— Activity —
Every line in the data must be transcribed exactly.

— Extracted material —
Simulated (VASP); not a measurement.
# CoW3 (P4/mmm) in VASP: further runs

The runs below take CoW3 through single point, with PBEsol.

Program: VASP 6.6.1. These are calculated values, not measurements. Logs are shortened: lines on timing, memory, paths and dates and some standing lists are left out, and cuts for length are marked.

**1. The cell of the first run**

— Exercise answer —
Simulated (VASP); not a measurement.
# CoW3 (P4/mmm) in VASP: further runs

The runs below take CoW3 through single point, with PBEsol.

Program: VASP 6.6.1. These are calculated values, not measurements. Logs are shortened: lines on timing, memory, paths and dates and some standing lists are left out, and cuts for length are marked.

**1. The cell of the first run**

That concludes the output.